• • • • •

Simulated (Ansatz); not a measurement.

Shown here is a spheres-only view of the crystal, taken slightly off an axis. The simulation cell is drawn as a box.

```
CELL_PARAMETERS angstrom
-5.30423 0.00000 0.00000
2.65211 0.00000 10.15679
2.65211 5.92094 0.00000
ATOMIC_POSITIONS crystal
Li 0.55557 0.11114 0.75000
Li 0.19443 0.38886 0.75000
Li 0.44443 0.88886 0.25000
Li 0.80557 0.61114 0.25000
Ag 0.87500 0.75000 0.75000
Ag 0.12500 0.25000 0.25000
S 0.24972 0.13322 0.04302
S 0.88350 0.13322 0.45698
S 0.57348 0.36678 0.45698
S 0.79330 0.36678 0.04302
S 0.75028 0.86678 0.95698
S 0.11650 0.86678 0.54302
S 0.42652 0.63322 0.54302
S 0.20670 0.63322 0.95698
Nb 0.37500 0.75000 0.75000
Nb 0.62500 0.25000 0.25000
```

• • • • •

Action item:
Could you reproduce all of the entries above exactly?

Expected answer:
Simulated (Ansatz); not a measurement.

Shown here is a spheres-only view of the crystal, taken slightly off an axis. The simulation cell is drawn as a box.

```
CELL_PARAMETERS angstrom
-5.30423 0.00000 0.00000
2.65211 0.00000 10.15679
2.65211 5.92094 0.00000
ATOMIC_POSITIONS crystal
Li 0.55557 0.11114 0.75000
Li 0.19443 0.38886 0.75000
Li 0.44443 0.88886 0.25000
Li 0.80557 0.61114 0.25000
Ag 0.87500 0.75000 0.75000
Ag 0.12500 0.25000 0.25000
S 0.24972 0.13322 0.04302
S 0.88350 0.13322 0.45698
S 0.57348 0.36678 0.45698
S 0.79330 0.36678 0.04302
S 0.75028 0.86678 0.95698
S 0.11650 0.86678 0.54302
S 0.42652 0.63322 0.54302
S 0.20670 0.63322 0.95698
Nb 0.37500 0.75000 0.75000
Nb 0.62500 0.25000 0.25000
```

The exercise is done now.